Work order:
Copy every line of the material exactly as it stands.

Provided information below:
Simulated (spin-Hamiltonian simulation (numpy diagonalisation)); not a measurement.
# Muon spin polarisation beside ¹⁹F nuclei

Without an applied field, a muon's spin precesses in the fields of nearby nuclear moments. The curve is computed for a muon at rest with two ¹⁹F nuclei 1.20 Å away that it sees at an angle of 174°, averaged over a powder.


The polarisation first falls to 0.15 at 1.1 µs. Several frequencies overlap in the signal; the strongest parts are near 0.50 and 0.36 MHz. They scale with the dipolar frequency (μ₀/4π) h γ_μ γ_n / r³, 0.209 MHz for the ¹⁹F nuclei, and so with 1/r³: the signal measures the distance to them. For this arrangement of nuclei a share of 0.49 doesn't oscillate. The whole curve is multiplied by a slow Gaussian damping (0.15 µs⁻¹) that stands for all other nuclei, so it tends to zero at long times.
End of Provided information.

Your response:
Simulated (spin-Hamiltonian simulation (numpy diagonalisation)); not a measurement.
# Muon spin polarisation beside ¹⁹F nuclei

Without an applied field, a muon's spin precesses in the fields of nearby nuclear moments. The curve is computed for a muon at rest with two ¹⁹F nuclei 1.20 Å away that it sees at an angle of 174°, averaged over a powder.


The polarisation first falls to 0.15 at 1.1 µs. Several frequencies overlap in the signal; the strongest parts are near 0.50 and 0.36 MHz. They scale with the dipolar frequency (μ₀/4π) h γ_μ γ_n / r³, 0.209 MHz for the ¹⁹F nuclei, and so with 1/r³: the signal measures the distance to them. For this arrangement of nuclei a share of 0.49 doesn't oscillate. The whole curve is multiplied by a slow Gaussian damping (0.15 µs⁻¹) that stands for all other nuclei, so it tends to zero at long times.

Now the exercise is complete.